Segment Start: Provided records

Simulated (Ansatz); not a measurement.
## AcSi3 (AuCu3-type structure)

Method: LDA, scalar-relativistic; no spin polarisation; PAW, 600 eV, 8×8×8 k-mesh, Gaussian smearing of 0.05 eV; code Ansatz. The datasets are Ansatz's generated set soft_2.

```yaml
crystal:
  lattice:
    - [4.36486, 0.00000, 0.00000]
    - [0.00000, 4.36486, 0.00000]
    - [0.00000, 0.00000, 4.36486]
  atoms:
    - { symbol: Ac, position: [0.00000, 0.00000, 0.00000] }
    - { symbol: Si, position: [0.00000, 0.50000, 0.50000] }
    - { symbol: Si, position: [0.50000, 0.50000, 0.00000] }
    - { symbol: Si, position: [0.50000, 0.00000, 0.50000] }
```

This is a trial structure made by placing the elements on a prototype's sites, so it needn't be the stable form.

Segment End: Provided records

Go through the listing above and repeat all of it exactly.

» Your solution
Simulated (Ansatz); not a measurement.
## AcSi3 (AuCu3-type structure)

Method: LDA, scalar-relativistic; no spin polarisation; PAW, 600 eV, 8×8×8 k-mesh, Gaussian smearing of 0.05 eV; code Ansatz. The datasets are Ansatz's generated set soft_2.

```yaml
crystal:
  lattice:
    - [4.36486, 0.00000, 0.00000]
    - [0.00000, 4.36486, 0.00000]
    - [0.00000, 0.00000, 4.36486]
  atoms:
    - { symbol: Ac, position: [0.00000, 0.00000, 0.00000] }
    - { symbol: Si, position: [0.00000, 0.50000, 0.50000] }
    - { symbol: Si, position: [0.50000, 0.50000, 0.00000] }
    - { symbol: Si, position: [0.50000, 0.00000, 0.50000] }
```

This is a trial structure made by placing the elements on a prototype's sites, so it needn't be the stable form.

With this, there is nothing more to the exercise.